**Required action**
A faithful copy of the whole listing is required, with nothing left out.

**Dataset**

□ □ □

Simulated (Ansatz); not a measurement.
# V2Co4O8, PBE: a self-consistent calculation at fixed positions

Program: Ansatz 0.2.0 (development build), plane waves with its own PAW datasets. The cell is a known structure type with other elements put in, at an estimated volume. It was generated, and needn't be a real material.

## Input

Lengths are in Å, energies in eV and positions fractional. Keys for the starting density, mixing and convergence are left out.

□ □ □

**Task output**
Simulated (Ansatz); not a measurement.
# V2Co4O8, PBE: a self-consistent calculation at fixed positions

Program: Ansatz 0.2.0 (development build), plane waves with its own PAW datasets. The cell is a known structure type with other elements put in, at an estimated volume. It was generated, and needn't be a real material.

## Input

Lengths are in Å, energies in eV and positions fractional. Keys for the starting density, mixing and convergence are left out.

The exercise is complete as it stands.